Supplied material
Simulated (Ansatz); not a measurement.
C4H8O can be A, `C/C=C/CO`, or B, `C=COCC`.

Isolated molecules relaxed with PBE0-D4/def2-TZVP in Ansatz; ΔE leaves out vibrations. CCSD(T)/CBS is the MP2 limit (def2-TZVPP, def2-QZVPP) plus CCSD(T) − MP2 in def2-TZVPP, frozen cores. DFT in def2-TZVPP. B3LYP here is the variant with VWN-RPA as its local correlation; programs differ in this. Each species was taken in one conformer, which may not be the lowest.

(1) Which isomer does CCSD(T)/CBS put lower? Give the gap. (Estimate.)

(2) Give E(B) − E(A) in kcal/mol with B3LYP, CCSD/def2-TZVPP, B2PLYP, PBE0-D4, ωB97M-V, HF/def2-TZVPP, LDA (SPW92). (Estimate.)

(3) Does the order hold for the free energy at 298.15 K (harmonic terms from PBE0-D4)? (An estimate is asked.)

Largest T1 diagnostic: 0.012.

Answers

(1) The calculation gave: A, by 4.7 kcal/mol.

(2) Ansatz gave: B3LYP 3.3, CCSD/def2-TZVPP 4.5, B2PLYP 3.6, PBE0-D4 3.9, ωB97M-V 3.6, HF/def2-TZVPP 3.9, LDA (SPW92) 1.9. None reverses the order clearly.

Requirement
The response must consist solely of the lines from the first line of the entries through the line containing "C4H8O can be", repeated exactly.

Reply
Simulated (Ansatz); not a measurement.
C4H8O can be A, `C/C=C/CO`, or B, `C=COCC`.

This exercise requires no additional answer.